Required action
The whole of the data is to be reproduced exactly.

Dataset excerpts
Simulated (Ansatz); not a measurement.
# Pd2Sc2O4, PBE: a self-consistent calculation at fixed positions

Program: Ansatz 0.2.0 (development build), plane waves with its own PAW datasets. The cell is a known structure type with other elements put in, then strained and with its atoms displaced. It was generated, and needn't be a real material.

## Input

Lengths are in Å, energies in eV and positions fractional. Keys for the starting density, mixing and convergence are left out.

Task solution
Simulated (Ansatz); not a measurement.
# Pd2Sc2O4, PBE: a self-consistent calculation at fixed positions

Program: Ansatz 0.2.0 (development build), plane waves with its own PAW datasets. The cell is a known structure type with other elements put in, then strained and with its atoms displaced. It was generated, and needn't be a real material.

## Input

Lengths are in Å, energies in eV and positions fractional. Keys for the starting density, mixing and convergence are left out.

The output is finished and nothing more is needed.